---------- Entries supplied

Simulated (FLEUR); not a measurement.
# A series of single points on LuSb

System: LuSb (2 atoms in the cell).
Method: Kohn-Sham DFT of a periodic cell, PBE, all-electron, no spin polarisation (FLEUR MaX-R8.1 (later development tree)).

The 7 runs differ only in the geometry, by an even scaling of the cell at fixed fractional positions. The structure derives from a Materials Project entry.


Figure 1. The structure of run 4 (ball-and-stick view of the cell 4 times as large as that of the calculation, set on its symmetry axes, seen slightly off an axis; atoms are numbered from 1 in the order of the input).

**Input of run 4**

--------------------

The answer should be an exact copy of the lines from the first line of the data through the line with "Method: Kohn-Sham DFT" and should contain nothing else.

Simulated (FLEUR); not a measurement.
# A series of single points on LuSb

System: LuSb (2 atoms in the cell).
Method: Kohn-Sham DFT of a periodic cell, PBE, all-electron, no spin polarisation (FLEUR MaX-R8.1 (later development tree)).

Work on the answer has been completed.